• **Brief**:
Of the lines in the data below, write out exactly those from the one holding "Problem. Can the" through the one holding "Solution. Self-consistency was", both included.

• **Supplied data**:
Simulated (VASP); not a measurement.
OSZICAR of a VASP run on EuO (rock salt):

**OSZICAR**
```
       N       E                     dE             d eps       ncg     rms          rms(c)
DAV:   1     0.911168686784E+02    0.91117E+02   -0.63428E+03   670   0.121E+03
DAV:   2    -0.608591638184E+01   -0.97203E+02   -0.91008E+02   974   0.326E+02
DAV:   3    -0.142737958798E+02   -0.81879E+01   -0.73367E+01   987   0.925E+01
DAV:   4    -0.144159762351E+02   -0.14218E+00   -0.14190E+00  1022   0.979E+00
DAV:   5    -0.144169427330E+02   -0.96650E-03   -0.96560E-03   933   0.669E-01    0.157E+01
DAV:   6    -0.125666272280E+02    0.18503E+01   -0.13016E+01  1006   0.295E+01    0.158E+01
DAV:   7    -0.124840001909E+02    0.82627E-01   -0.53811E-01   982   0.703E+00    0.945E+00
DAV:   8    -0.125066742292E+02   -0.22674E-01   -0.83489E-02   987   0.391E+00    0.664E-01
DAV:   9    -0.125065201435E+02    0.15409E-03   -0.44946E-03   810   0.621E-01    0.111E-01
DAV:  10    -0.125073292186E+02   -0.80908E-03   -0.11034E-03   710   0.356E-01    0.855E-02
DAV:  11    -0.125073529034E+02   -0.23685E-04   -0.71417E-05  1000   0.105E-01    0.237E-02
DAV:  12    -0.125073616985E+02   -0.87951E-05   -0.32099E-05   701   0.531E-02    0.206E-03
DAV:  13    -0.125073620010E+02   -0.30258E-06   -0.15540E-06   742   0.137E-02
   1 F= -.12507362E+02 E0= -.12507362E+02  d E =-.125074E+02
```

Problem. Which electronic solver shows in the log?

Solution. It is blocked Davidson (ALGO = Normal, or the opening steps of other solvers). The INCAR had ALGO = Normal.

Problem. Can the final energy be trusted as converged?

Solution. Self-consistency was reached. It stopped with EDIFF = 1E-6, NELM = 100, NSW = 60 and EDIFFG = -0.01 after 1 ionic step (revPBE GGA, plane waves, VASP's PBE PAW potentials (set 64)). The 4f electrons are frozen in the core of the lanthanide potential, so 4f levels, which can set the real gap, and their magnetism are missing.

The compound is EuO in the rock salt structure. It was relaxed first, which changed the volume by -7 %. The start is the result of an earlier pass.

• **Exercise solution**:
Problem. Can the final energy be trusted as converged?

Solution. Self-consistency was reached. It stopped with EDIFF = 1E-6, NELM = 100, NSW = 60 and EDIFFG = -0.01 after 1 ionic step (revPBE GGA, plane waves, VASP's PBE PAW potentials (set 64)). The 4f electrons are frozen in the core of the lanthanide potential, so 4f levels, which can set the real gap, and their magnetism are missing.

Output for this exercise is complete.